* **Raw data**:
----------

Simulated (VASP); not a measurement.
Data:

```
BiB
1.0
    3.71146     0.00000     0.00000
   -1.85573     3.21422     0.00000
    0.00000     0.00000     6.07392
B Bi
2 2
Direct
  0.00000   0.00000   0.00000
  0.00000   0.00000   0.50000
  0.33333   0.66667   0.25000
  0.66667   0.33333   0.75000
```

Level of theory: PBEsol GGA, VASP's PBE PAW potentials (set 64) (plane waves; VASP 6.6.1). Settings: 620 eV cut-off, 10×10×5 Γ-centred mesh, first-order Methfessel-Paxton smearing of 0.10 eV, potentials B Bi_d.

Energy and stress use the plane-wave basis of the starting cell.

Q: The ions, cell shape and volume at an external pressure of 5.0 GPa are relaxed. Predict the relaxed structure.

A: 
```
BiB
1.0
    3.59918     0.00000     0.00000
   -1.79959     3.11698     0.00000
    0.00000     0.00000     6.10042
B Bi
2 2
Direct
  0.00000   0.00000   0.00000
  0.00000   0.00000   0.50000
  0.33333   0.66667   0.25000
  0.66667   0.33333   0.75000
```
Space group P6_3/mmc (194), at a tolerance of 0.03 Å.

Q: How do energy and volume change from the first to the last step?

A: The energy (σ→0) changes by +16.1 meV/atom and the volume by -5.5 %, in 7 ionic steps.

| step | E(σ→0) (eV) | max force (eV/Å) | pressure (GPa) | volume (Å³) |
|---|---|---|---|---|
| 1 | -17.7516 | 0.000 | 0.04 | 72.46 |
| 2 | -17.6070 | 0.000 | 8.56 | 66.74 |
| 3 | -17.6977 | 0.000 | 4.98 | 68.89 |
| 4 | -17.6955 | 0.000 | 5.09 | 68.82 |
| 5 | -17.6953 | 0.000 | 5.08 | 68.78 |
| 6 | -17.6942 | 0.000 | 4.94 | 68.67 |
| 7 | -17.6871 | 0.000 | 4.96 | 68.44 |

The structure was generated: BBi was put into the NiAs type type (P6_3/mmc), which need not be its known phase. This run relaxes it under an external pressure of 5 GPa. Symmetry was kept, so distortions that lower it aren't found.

----------

* **Work order**: Set the lines down exactly, from the first line of the records to the line where "Level of theory: PBEsol" appears, with both ends kept.

* **Written solution**:
Simulated (VASP); not a measurement.
Data:

```
BiB
1.0
    3.71146     0.00000     0.00000
   -1.85573     3.21422     0.00000
    0.00000     0.00000     6.07392
B Bi
2 2
Direct
  0.00000   0.00000   0.00000
  0.00000   0.00000   0.50000
  0.33333   0.66667   0.25000
  0.66667   0.33333   0.75000
```

Level of theory: PBEsol GGA, VASP's PBE PAW potentials (set 64) (plane waves; VASP 6.6.1). Settings: 620 eV cut-off, 10×10×5 Γ-centred mesh, first-order Methfessel-Paxton smearing of 0.10 eV, potentials B Bi_d.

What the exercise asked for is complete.